■ ■ ■ ■
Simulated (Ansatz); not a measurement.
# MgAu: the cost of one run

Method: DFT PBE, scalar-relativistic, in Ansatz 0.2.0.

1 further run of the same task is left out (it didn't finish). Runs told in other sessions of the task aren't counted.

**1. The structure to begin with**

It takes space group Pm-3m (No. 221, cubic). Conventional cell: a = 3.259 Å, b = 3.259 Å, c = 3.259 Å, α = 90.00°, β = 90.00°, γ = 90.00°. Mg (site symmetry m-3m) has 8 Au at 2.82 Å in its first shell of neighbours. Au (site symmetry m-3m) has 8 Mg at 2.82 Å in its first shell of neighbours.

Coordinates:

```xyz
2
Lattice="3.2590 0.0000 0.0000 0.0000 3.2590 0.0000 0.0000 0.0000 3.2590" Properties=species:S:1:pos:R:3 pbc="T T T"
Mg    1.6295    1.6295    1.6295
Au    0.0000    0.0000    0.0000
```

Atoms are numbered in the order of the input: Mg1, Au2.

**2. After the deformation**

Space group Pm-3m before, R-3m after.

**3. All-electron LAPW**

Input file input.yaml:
■ ■ ■ ■

◆ WORK ITEM ◆
Copy the records above exactly, from the first line through the line containing "Space group Pm-3m before, R-3m after.", and include nothing else.

◆ WRITTEN ANSWER ◆
Simulated (Ansatz); not a measurement.
# MgAu: the cost of one run

Method: DFT PBE, scalar-relativistic, in Ansatz 0.2.0.

1 further run of the same task is left out (it didn't finish). Runs told in other sessions of the task aren't counted.

**1. The structure to begin with**

It takes space group Pm-3m (No. 221, cubic). Conventional cell: a = 3.259 Å, b = 3.259 Å, c = 3.259 Å, α = 90.00°, β = 90.00°, γ = 90.00°. Mg (site symmetry m-3m) has 8 Au at 2.82 Å in its first shell of neighbours. Au (site symmetry m-3m) has 8 Mg at 2.82 Å in its first shell of neighbours.

Coordinates:

```xyz
2
Lattice="3.2590 0.0000 0.0000 0.0000 3.2590 0.0000 0.0000 0.0000 3.2590" Properties=species:S:1:pos:R:3 pbc="T T T"
Mg    1.6295    1.6295    1.6295
Au    0.0000    0.0000    0.0000
```

Atoms are numbered in the order of the input: Mg1, Au2.

**2. After the deformation**

Space group Pm-3m before, R-3m after.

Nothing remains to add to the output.